Work item — Take the records below and print them verbatim up to and including the line that carries "4 | band 5 |".

········

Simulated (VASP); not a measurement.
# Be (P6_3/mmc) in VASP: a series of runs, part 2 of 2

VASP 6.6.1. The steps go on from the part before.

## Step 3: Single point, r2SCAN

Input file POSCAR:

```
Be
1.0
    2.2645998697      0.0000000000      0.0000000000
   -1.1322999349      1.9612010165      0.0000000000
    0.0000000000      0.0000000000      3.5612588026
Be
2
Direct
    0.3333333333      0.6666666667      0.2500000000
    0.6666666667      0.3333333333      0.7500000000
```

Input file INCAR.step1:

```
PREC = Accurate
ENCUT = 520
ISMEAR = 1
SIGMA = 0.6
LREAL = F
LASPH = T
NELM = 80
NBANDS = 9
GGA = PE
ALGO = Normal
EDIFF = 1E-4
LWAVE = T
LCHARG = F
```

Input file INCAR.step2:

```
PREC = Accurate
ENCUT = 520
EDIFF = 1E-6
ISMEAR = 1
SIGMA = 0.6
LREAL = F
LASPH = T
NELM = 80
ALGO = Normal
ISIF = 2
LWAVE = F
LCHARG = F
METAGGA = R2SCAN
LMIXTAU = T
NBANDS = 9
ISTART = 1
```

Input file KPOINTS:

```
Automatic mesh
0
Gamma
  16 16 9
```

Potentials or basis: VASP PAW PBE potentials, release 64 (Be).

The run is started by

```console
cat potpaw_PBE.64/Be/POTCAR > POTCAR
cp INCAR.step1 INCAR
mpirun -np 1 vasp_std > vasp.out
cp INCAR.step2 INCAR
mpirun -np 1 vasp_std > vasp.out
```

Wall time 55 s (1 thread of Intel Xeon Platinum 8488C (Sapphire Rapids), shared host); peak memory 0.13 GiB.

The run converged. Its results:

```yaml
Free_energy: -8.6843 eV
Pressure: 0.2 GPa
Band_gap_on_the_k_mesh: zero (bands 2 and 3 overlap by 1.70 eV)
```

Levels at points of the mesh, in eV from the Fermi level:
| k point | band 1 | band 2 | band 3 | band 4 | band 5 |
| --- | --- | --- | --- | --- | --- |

········

Your response —
Simulated (VASP); not a measurement.
# Be (P6_3/mmc) in VASP: a series of runs, part 2 of 2

VASP 6.6.1. The steps go on from the part before.

## Step 3: Single point, r2SCAN

Input file POSCAR:

```
Be
1.0
    2.2645998697      0.0000000000      0.0000000000
   -1.1322999349      1.9612010165      0.0000000000
    0.0000000000      0.0000000000      3.5612588026
Be
2
Direct
    0.3333333333      0.6666666667      0.2500000000
    0.6666666667      0.3333333333      0.7500000000
```

Input file INCAR.step1:

```
PREC = Accurate
ENCUT = 520
ISMEAR = 1
SIGMA = 0.6
LREAL = F
LASPH = T
NELM = 80
NBANDS = 9
GGA = PE
ALGO = Normal
EDIFF = 1E-4
LWAVE = T
LCHARG = F
```

Input file INCAR.step2:

```
PREC = Accurate
ENCUT = 520
EDIFF = 1E-6
ISMEAR = 1
SIGMA = 0.6
LREAL = F
LASPH = T
NELM = 80
ALGO = Normal
ISIF = 2
LWAVE = F
LCHARG = F
METAGGA = R2SCAN
LMIXTAU = T
NBANDS = 9
ISTART = 1
```

Input file KPOINTS:

```
Automatic mesh
0
Gamma
  16 16 9
```

Potentials or basis: VASP PAW PBE potentials, release 64 (Be).

The run is started by

```console
cat potpaw_PBE.64/Be/POTCAR > POTCAR
cp INCAR.step1 INCAR
mpirun -np 1 vasp_std > vasp.out
cp INCAR.step2 INCAR
mpirun -np 1 vasp_std > vasp.out
```

Wall time 55 s (1 thread of Intel Xeon Platinum 8488C (Sapphire Rapids), shared host); peak memory 0.13 GiB.

The run converged. Its results:

```yaml
Free_energy: -8.6843 eV
Pressure: 0.2 GPa
Band_gap_on_the_k_mesh: zero (bands 2 and 3 overlap by 1.70 eV)
```

Levels at points of the mesh, in eV from the Fermi level:
| k point | band 1 | band 2 | band 3 | band 4 | band 5 |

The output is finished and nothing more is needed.